| WORK ORDER |
How do the records below read from their first line through the line containing "# Si2SrPdIr, RPBE"? Write those lines out exactly.

| EXCERPTED DATA |
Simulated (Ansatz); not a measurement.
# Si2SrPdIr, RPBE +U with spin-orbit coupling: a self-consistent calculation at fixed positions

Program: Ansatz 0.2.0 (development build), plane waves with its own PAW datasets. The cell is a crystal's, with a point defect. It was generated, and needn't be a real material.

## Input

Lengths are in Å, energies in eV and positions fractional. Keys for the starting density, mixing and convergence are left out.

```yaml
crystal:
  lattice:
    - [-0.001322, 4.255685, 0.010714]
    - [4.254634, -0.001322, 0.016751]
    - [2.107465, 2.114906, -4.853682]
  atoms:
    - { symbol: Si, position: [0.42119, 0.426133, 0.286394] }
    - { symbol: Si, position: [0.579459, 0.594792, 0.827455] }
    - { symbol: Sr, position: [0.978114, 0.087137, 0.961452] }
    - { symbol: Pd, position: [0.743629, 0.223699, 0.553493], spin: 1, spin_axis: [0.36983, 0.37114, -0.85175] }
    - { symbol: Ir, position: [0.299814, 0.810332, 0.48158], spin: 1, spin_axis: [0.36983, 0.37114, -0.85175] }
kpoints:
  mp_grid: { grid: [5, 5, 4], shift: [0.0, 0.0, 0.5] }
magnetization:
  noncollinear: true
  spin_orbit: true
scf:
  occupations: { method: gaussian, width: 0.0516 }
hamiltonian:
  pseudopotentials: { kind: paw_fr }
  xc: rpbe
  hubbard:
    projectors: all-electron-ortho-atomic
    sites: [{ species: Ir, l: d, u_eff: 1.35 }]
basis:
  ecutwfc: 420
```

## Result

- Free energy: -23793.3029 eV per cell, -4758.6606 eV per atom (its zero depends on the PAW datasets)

| TASK SOLUTION |
Simulated (Ansatz); not a measurement.
# Si2SrPdIr, RPBE +U with spin-orbit coupling: a self-consistent calculation at fixed positions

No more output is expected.